-----
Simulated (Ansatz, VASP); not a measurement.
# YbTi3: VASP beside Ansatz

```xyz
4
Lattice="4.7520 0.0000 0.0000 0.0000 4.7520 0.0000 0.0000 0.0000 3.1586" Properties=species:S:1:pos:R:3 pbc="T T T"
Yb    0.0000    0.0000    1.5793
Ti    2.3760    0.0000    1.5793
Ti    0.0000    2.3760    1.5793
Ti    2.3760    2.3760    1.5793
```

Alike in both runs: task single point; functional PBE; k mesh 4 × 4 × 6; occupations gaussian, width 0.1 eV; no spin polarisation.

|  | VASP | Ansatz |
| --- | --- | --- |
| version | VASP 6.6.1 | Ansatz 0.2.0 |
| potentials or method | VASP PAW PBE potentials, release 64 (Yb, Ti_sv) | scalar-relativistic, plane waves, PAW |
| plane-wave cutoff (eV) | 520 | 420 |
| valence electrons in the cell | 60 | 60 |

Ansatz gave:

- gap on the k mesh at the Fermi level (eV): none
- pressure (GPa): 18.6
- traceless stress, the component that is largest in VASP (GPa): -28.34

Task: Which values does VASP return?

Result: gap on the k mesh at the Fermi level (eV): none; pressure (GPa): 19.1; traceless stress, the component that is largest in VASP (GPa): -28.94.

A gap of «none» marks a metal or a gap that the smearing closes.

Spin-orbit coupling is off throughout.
-----

Repeat all the lines above, keeping them exactly as they are.

- **Expected answer**:
Simulated (Ansatz, VASP); not a measurement.
# YbTi3: VASP beside Ansatz

```xyz
4
Lattice="4.7520 0.0000 0.0000 0.0000 4.7520 0.0000 0.0000 0.0000 3.1586" Properties=species:S:1:pos:R:3 pbc="T T T"
Yb    0.0000    0.0000    1.5793
Ti    2.3760    0.0000    1.5793
Ti    0.0000    2.3760    1.5793
Ti    2.3760    2.3760    1.5793
```

Alike in both runs: task single point; functional PBE; k mesh 4 × 4 × 6; occupations gaussian, width 0.1 eV; no spin polarisation.

|  | VASP | Ansatz |
| --- | --- | --- |
| version | VASP 6.6.1 | Ansatz 0.2.0 |
| potentials or method | VASP PAW PBE potentials, release 64 (Yb, Ti_sv) | scalar-relativistic, plane waves, PAW |
| plane-wave cutoff (eV) | 520 | 420 |
| valence electrons in the cell | 60 | 60 |

Ansatz gave:

- gap on the k mesh at the Fermi level (eV): none
- pressure (GPa): 18.6
- traceless stress, the component that is largest in VASP (GPa): -28.34

Task: Which values does VASP return?

Result: gap on the k mesh at the Fermi level (eV): none; pressure (GPa): 19.1; traceless stress, the component that is largest in VASP (GPa): -28.94.

A gap of «none» marks a metal or a gap that the smearing closes.

Spin-orbit coupling is off throughout.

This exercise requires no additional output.